## Work instruction
Only one stretch of the listing below is wanted: every line from the first to the line containing "the dipole moment?", set down exactly.

────────────────

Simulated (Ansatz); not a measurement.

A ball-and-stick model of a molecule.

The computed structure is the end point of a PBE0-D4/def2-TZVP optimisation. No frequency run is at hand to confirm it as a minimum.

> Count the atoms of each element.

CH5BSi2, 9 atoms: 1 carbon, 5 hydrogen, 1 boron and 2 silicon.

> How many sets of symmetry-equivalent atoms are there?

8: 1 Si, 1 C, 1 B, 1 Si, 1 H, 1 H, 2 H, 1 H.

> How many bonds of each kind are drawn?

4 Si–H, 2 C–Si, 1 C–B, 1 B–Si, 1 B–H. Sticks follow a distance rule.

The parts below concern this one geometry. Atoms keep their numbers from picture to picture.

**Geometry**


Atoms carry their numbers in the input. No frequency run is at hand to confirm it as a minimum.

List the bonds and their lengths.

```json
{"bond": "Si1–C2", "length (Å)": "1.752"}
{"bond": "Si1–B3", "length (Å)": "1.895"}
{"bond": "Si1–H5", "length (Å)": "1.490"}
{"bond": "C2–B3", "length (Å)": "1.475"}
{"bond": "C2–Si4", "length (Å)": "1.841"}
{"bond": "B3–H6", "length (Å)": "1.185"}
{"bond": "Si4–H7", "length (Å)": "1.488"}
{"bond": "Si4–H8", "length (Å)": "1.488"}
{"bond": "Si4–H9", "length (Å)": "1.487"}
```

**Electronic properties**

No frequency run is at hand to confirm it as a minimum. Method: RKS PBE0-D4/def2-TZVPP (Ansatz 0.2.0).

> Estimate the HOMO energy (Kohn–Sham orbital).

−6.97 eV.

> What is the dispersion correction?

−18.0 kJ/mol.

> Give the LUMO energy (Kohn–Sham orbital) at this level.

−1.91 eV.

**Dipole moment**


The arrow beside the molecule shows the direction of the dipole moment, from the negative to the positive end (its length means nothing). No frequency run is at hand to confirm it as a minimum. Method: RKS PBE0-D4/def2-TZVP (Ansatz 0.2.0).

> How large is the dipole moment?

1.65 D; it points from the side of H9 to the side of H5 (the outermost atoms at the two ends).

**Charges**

────────────────

## Written solution
Simulated (Ansatz); not a measurement.

A ball-and-stick model of a molecule.

The computed structure is the end point of a PBE0-D4/def2-TZVP optimisation. No frequency run is at hand to confirm it as a minimum.

> Count the atoms of each element.

CH5BSi2, 9 atoms: 1 carbon, 5 hydrogen, 1 boron and 2 silicon.

> How many sets of symmetry-equivalent atoms are there?

8: 1 Si, 1 C, 1 B, 1 Si, 1 H, 1 H, 2 H, 1 H.

> How many bonds of each kind are drawn?

4 Si–H, 2 C–Si, 1 C–B, 1 B–Si, 1 B–H. Sticks follow a distance rule.

The parts below concern this one geometry. Atoms keep their numbers from picture to picture.

**Geometry**


Atoms carry their numbers in the input. No frequency run is at hand to confirm it as a minimum.

List the bonds and their lengths.

```json
{"bond": "Si1–C2", "length (Å)": "1.752"}
{"bond": "Si1–B3", "length (Å)": "1.895"}
{"bond": "Si1–H5", "length (Å)": "1.490"}
{"bond": "C2–B3", "length (Å)": "1.475"}
{"bond": "C2–Si4", "length (Å)": "1.841"}
{"bond": "B3–H6", "length (Å)": "1.185"}
{"bond": "Si4–H7", "length (Å)": "1.488"}
{"bond": "Si4–H8", "length (Å)": "1.488"}
{"bond": "Si4–H9", "length (Å)": "1.487"}
```

**Electronic properties**

No frequency run is at hand to confirm it as a minimum. Method: RKS PBE0-D4/def2-TZVPP (Ansatz 0.2.0).

> Estimate the HOMO energy (Kohn–Sham orbital).

−6.97 eV.

> What is the dispersion correction?

−18.0 kJ/mol.

> Give the LUMO energy (Kohn–Sham orbital) at this level.

−1.91 eV.

**Dipole moment**


The arrow beside the molecule shows the direction of the dipole moment, from the negative to the positive end (its length means nothing). No frequency run is at hand to confirm it as a minimum. Method: RKS PBE0-D4/def2-TZVP (Ansatz 0.2.0).

> How large is the dipole moment?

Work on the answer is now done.